Work request:
Could the entries below be retyped exactly and in full?

Information given:
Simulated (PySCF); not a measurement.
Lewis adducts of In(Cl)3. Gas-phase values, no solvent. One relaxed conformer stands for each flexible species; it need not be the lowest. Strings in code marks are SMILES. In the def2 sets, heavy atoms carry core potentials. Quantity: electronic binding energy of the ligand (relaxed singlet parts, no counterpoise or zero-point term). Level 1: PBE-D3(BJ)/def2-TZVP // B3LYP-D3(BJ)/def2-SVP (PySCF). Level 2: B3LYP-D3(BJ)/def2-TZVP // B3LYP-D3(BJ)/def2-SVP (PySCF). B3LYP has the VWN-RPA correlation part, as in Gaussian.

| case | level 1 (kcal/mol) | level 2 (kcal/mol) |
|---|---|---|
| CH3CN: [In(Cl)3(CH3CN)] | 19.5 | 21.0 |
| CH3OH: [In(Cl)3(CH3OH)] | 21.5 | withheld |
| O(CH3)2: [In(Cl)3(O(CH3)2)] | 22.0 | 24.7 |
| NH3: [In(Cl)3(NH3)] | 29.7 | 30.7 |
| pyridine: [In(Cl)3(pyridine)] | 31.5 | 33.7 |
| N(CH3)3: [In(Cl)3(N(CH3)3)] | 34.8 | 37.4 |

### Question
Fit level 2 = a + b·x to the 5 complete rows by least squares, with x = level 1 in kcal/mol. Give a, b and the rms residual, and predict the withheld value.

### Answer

Solution:
Simulated (PySCF); not a measurement.
Lewis adducts of In(Cl)3. Gas-phase values, no solvent. One relaxed conformer stands for each flexible species; it need not be the lowest. Strings in code marks are SMILES. In the def2 sets, heavy atoms carry core potentials. Quantity: electronic binding energy of the ligand (relaxed singlet parts, no counterpoise or zero-point term). Level 1: PBE-D3(BJ)/def2-TZVP // B3LYP-D3(BJ)/def2-SVP (PySCF). Level 2: B3LYP-D3(BJ)/def2-TZVP // B3LYP-D3(BJ)/def2-SVP (PySCF). B3LYP has the VWN-RPA correlation part, as in Gaussian.

| case | level 1 (kcal/mol) | level 2 (kcal/mol) |
|---|---|---|
| CH3CN: [In(Cl)3(CH3CN)] | 19.5 | 21.0 |
| CH3OH: [In(Cl)3(CH3OH)] | 21.5 | withheld |
| O(CH3)2: [In(Cl)3(O(CH3)2)] | 22.0 | 24.7 |
| NH3: [In(Cl)3(NH3)] | 29.7 | 30.7 |
| pyridine: [In(Cl)3(pyridine)] | 31.5 | 33.7 |
| N(CH3)3: [In(Cl)3(N(CH3)3)] | 34.8 | 37.4 |

### Question
Fit level 2 = a + b·x to the 5 complete rows by least squares, with x = level 1 in kcal/mol. Give a, b and the rms residual, and predict the withheld value.

### Answer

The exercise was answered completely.